-- DATA EXCERPTS --
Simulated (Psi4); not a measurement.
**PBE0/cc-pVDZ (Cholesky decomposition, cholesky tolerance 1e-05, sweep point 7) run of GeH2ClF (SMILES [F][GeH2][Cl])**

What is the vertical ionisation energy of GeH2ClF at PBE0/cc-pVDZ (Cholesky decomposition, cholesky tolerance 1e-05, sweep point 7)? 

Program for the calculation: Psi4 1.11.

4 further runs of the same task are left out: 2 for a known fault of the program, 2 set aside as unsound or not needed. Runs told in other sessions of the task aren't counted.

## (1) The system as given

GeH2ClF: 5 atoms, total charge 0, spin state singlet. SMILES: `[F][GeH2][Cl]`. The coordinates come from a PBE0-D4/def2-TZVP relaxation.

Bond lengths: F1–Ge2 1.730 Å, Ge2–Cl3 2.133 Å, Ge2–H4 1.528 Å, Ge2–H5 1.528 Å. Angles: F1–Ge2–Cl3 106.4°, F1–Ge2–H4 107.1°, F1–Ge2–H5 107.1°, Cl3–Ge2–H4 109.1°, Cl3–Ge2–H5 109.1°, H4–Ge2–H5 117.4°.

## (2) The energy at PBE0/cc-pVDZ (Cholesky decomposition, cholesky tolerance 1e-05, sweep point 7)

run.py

-- ACTIVITY --
Copy out the data above word for word, starting at its first line and ending with the line that contains "Program for the calculation: Psi4 1.11.".

-- RESPONSE AREA --
Simulated (Psi4); not a measurement.
**PBE0/cc-pVDZ (Cholesky decomposition, cholesky tolerance 1e-05, sweep point 7) run of GeH2ClF (SMILES [F][GeH2][Cl])**

What is the vertical ionisation energy of GeH2ClF at PBE0/cc-pVDZ (Cholesky decomposition, cholesky tolerance 1e-05, sweep point 7)? 

Program for the calculation: Psi4 1.11.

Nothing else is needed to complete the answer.